▶ **REQUIREMENT**: Write out exactly the lines from the start of the entries through the one that contains "# Zn13Fe2, PBE: a", including both.

▶ **PROVIDED INFORMATION**:
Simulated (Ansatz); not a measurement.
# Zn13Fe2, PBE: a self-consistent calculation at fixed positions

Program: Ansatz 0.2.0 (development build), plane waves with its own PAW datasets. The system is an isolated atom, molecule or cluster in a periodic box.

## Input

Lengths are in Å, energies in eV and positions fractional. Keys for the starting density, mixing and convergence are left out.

▶ **ANSWER SPACE**:
Simulated (Ansatz); not a measurement.
# Zn13Fe2, PBE: a self-consistent calculation at fixed positions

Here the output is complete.